Work item.
Please print every record below exactly as it appears.

Dataset.
• • • • • • •
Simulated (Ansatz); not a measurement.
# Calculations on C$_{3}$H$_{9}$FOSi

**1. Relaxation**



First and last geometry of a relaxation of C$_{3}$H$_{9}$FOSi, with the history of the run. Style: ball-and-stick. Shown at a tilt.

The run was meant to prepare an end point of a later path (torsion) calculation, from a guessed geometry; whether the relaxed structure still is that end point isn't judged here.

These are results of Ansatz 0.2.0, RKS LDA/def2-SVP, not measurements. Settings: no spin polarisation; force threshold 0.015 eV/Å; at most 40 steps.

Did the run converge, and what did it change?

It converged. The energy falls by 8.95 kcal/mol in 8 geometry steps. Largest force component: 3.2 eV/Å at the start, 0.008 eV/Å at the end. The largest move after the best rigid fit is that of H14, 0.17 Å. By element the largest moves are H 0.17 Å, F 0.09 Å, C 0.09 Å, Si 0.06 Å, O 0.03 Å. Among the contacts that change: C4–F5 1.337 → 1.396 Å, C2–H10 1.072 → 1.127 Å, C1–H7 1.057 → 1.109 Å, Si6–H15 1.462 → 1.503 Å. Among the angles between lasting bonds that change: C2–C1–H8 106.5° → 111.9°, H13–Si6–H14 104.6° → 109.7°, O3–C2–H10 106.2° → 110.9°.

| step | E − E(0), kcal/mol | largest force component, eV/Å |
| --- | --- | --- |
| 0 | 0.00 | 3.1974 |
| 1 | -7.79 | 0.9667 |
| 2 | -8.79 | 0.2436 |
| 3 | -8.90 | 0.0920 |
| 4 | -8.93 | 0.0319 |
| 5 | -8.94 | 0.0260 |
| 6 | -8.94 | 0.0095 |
• • • • • • •

Exercise response.
Simulated (Ansatz); not a measurement.
# Calculations on C$_{3}$H$_{9}$FOSi

**1. Relaxation**



First and last geometry of a relaxation of C$_{3}$H$_{9}$FOSi, with the history of the run. Style: ball-and-stick. Shown at a tilt.

The run was meant to prepare an end point of a later path (torsion) calculation, from a guessed geometry; whether the relaxed structure still is that end point isn't judged here.

These are results of Ansatz 0.2.0, RKS LDA/def2-SVP, not measurements. Settings: no spin polarisation; force threshold 0.015 eV/Å; at most 40 steps.

Did the run converge, and what did it change?

It converged. The energy falls by 8.95 kcal/mol in 8 geometry steps. Largest force component: 3.2 eV/Å at the start, 0.008 eV/Å at the end. The largest move after the best rigid fit is that of H14, 0.17 Å. By element the largest moves are H 0.17 Å, F 0.09 Å, C 0.09 Å, Si 0.06 Å, O 0.03 Å. Among the contacts that change: C4–F5 1.337 → 1.396 Å, C2–H10 1.072 → 1.127 Å, C1–H7 1.057 → 1.109 Å, Si6–H15 1.462 → 1.503 Å. Among the angles between lasting bonds that change: C2–C1–H8 106.5° → 111.9°, H13–Si6–H14 104.6° → 109.7°, O3–C2–H10 106.2° → 110.9°.

| step | E − E(0), kcal/mol | largest force component, eV/Å |
| --- | --- | --- |
| 0 | 0.00 | 3.1974 |
| 1 | -7.79 | 0.9667 |
| 2 | -8.79 | 0.2436 |
| 3 | -8.90 | 0.0920 |
| 4 | -8.93 | 0.0319 |
| 5 | -8.94 | 0.0260 |
| 6 | -8.94 | 0.0095 |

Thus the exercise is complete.